— ACTIVITY —
In the listing beneath this line, copy exactly the lines starting with the one containing "### Question" and going on through the one containing "Energies of different".

— GIVEN INFORMATION —
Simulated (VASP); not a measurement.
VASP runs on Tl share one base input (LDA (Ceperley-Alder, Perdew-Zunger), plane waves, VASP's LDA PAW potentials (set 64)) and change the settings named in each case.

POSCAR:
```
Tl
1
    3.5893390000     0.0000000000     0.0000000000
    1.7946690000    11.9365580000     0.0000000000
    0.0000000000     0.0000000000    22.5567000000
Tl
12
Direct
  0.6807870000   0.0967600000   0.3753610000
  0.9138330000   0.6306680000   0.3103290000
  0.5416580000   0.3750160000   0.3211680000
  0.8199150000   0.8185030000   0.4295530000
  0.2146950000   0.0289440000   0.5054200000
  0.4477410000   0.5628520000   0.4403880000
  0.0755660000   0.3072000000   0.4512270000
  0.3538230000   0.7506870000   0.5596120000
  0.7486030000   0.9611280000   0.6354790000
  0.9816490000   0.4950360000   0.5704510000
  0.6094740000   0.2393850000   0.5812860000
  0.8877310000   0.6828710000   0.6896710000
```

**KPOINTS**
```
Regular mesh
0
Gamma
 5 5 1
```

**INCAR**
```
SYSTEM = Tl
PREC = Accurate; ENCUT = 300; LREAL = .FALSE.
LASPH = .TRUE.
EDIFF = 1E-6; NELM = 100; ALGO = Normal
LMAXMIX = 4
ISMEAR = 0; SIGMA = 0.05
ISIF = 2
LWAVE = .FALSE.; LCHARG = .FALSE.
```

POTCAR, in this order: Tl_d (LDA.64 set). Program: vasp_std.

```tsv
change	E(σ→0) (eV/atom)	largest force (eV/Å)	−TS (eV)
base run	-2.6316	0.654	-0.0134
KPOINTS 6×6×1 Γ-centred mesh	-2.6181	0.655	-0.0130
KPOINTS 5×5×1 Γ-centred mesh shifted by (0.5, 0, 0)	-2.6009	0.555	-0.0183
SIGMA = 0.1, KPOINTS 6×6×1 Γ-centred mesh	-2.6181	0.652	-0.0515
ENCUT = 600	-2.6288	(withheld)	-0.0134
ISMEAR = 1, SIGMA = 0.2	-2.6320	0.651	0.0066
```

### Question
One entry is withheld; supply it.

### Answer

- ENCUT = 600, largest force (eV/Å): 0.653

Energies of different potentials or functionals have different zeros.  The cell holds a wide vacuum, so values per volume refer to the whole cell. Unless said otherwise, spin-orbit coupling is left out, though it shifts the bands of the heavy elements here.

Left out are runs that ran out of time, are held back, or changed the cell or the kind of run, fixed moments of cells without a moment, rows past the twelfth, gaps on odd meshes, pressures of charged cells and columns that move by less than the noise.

— RESPONSE —
### Question
One entry is withheld; supply it.

### Answer

- ENCUT = 600, largest force (eV/Å): 0.653

Energies of different potentials or functionals have different zeros.  The cell holds a wide vacuum, so values per volume refer to the whole cell. Unless said otherwise, spin-orbit coupling is left out, though it shifts the bands of the heavy elements here.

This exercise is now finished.